### Requirement
Transcribe the listing from its top line through the line with "Planar average of". Keep it exact, both ends included, and add nothing.

### Supplied information
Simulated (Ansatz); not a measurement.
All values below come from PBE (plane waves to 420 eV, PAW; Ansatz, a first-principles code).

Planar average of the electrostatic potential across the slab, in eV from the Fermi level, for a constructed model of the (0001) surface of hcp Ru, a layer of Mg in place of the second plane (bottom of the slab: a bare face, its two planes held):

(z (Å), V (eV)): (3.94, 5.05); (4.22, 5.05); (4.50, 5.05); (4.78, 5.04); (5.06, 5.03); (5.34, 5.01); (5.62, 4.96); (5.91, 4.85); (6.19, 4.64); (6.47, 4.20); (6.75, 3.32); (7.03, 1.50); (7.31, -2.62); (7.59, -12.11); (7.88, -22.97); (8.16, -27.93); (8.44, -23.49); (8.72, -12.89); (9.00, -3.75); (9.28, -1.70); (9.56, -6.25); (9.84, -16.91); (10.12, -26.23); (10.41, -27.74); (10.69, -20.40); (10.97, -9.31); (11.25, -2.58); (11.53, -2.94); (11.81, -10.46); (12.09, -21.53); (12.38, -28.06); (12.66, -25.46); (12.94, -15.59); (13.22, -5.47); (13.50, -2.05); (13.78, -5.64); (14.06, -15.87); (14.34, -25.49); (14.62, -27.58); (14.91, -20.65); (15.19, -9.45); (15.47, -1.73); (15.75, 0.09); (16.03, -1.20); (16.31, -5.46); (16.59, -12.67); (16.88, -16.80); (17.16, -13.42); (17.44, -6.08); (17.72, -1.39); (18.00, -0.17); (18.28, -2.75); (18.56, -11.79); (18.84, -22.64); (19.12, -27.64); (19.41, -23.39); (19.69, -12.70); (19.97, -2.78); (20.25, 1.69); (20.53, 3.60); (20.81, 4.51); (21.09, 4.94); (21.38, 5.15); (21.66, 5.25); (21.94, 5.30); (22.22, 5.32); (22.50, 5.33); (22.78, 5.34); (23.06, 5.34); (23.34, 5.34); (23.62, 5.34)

### Result
Simulated (Ansatz); not a measurement.
All values below come from PBE (plane waves to 420 eV, PAW; Ansatz, a first-principles code).

Planar average of the electrostatic potential across the slab, in eV from the Fermi level, for a constructed model of the (0001) surface of hcp Ru, a layer of Mg in place of the second plane (bottom of the slab: a bare face, its two planes held):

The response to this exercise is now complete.